** ACTION ITEM **
Transcribe the listing word for word. Begin at its first line and end with the line containing "Level of this".

** INFORMATION SUPPLIED **
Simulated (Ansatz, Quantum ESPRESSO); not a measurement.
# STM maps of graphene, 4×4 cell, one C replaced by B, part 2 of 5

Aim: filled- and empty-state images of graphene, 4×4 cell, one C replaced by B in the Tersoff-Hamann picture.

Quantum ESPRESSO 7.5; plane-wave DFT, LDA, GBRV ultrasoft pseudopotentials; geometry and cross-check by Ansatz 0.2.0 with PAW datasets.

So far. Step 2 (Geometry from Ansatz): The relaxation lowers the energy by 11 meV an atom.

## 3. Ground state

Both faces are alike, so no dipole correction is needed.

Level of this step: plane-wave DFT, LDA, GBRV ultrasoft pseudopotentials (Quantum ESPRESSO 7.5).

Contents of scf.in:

** PROBLEM SOLUTION **
Simulated (Ansatz, Quantum ESPRESSO); not a measurement.
# STM maps of graphene, 4×4 cell, one C replaced by B, part 2 of 5

Aim: filled- and empty-state images of graphene, 4×4 cell, one C replaced by B in the Tersoff-Hamann picture.

Quantum ESPRESSO 7.5; plane-wave DFT, LDA, GBRV ultrasoft pseudopotentials; geometry and cross-check by Ansatz 0.2.0 with PAW datasets.

So far. Step 2 (Geometry from Ansatz): The relaxation lowers the energy by 11 meV an atom.

## 3. Ground state

Both faces are alike, so no dipole correction is needed.

Level of this step: plane-wave DFT, LDA, GBRV ultrasoft pseudopotentials (Quantum ESPRESSO 7.5).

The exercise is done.